WORK TASK: Extract the data exactly, missing nothing.

DATA PROVIDED START

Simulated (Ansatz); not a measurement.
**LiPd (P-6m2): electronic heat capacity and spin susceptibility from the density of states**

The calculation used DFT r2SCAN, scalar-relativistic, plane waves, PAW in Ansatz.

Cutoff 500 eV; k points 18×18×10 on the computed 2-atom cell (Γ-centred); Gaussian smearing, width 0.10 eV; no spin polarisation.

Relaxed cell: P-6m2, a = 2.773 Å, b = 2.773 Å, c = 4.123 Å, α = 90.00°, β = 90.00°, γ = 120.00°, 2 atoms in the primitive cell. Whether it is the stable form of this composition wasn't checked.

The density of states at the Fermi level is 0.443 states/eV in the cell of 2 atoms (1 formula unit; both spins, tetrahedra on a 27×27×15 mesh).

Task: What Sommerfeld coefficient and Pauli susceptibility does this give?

DATA PROVIDED END

ANSWER SECTION:
Simulated (Ansatz); not a measurement.
**LiPd (P-6m2): electronic heat capacity and spin susceptibility from the density of states**

The calculation used DFT r2SCAN, scalar-relativistic, plane waves, PAW in Ansatz.

Cutoff 500 eV; k points 18×18×10 on the computed 2-atom cell (Γ-centred); Gaussian smearing, width 0.10 eV; no spin polarisation.

Relaxed cell: P-6m2, a = 2.773 Å, b = 2.773 Å, c = 4.123 Å, α = 90.00°, β = 90.00°, γ = 120.00°, 2 atoms in the primitive cell. Whether it is the stable form of this composition wasn't checked.

The density of states at the Fermi level is 0.443 states/eV in the cell of 2 atoms (1 formula unit; both spins, tetrahedra on a 27×27×15 mesh).

Task: What Sommerfeld coefficient and Pauli susceptibility does this give?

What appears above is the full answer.